Records supplied —
□ □ □ □

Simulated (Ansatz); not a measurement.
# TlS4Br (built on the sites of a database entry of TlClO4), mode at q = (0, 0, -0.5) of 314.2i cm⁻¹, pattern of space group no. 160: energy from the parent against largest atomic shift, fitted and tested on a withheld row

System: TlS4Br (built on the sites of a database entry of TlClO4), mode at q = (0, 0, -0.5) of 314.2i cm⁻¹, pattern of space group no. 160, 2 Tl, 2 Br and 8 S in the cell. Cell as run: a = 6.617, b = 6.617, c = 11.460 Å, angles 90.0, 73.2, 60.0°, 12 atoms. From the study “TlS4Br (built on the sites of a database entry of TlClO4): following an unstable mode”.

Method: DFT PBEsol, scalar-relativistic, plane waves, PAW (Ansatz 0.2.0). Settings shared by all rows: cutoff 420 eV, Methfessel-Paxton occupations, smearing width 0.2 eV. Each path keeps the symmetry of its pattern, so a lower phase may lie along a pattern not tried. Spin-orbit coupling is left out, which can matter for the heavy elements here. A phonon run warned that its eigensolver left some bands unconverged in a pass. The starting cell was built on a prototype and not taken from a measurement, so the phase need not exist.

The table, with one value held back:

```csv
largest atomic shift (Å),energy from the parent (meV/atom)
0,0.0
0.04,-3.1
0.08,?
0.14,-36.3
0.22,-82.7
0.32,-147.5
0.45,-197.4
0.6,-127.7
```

□ □ □ □

Brief —
Reproduce every line of the data without changing a word.

Response —
Simulated (Ansatz); not a measurement.
# TlS4Br (built on the sites of a database entry of TlClO4), mode at q = (0, 0, -0.5) of 314.2i cm⁻¹, pattern of space group no. 160: energy from the parent against largest atomic shift, fitted and tested on a withheld row

System: TlS4Br (built on the sites of a database entry of TlClO4), mode at q = (0, 0, -0.5) of 314.2i cm⁻¹, pattern of space group no. 160, 2 Tl, 2 Br and 8 S in the cell. Cell as run: a = 6.617, b = 6.617, c = 11.460 Å, angles 90.0, 73.2, 60.0°, 12 atoms. From the study “TlS4Br (built on the sites of a database entry of TlClO4): following an unstable mode”.

Method: DFT PBEsol, scalar-relativistic, plane waves, PAW (Ansatz 0.2.0). Settings shared by all rows: cutoff 420 eV, Methfessel-Paxton occupations, smearing width 0.2 eV. Each path keeps the symmetry of its pattern, so a lower phase may lie along a pattern not tried. Spin-orbit coupling is left out, which can matter for the heavy elements here. A phonon run warned that its eigensolver left some bands unconverged in a pass. The starting cell was built on a prototype and not taken from a measurement, so the phase need not exist.

The table, with one value held back:

```csv
largest atomic shift (Å),energy from the parent (meV/atom)
0,0.0
0.04,-3.1
0.08,?
0.14,-36.3
0.22,-82.7
0.32,-147.5
0.45,-197.4
0.6,-127.7
```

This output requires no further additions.